> [Information supplied]:
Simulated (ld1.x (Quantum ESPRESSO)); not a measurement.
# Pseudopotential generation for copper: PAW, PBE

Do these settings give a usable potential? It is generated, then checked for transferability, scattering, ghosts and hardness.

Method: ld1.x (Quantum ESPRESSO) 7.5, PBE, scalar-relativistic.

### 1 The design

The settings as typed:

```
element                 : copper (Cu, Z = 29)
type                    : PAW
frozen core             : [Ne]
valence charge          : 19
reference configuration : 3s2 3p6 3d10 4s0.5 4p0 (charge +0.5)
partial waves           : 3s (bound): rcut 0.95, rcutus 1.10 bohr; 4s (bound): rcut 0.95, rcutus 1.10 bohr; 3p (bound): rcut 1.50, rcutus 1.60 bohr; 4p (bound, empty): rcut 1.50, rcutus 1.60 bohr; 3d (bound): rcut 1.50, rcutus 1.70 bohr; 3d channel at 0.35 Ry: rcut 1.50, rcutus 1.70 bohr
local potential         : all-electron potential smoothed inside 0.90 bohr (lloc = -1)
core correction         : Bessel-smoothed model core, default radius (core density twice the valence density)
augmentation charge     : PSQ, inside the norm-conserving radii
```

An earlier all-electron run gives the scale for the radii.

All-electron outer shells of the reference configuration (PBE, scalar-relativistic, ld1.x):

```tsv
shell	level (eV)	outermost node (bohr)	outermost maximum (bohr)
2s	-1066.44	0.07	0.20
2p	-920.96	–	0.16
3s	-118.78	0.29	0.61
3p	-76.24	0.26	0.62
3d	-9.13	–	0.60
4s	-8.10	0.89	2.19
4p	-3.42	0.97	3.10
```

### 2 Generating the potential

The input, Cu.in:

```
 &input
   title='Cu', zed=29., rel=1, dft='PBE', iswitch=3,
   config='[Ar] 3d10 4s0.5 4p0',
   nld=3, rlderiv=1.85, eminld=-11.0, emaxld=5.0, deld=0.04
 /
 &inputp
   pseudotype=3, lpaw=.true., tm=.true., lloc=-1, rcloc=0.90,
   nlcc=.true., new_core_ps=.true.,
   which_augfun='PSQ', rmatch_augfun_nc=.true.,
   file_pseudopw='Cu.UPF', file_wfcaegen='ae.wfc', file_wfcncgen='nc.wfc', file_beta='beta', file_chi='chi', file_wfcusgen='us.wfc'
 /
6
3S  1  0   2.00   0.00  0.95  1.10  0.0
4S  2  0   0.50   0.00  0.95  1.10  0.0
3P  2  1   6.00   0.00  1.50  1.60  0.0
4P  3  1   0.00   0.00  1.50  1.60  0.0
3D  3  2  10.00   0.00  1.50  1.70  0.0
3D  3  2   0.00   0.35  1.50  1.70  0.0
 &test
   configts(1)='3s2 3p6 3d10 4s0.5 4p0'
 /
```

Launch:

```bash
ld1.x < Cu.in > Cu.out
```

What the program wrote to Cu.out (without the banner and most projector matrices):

> [Action item]: Copy the material above word for word, taking the first line, the line containing "Do these settings", and every line between them, and nothing else.

> [Task output]:
Simulated (ld1.x (Quantum ESPRESSO)); not a measurement.
# Pseudopotential generation for copper: PAW, PBE

Do these settings give a usable potential? It is generated, then checked for transferability, scattering, ghosts and hardness.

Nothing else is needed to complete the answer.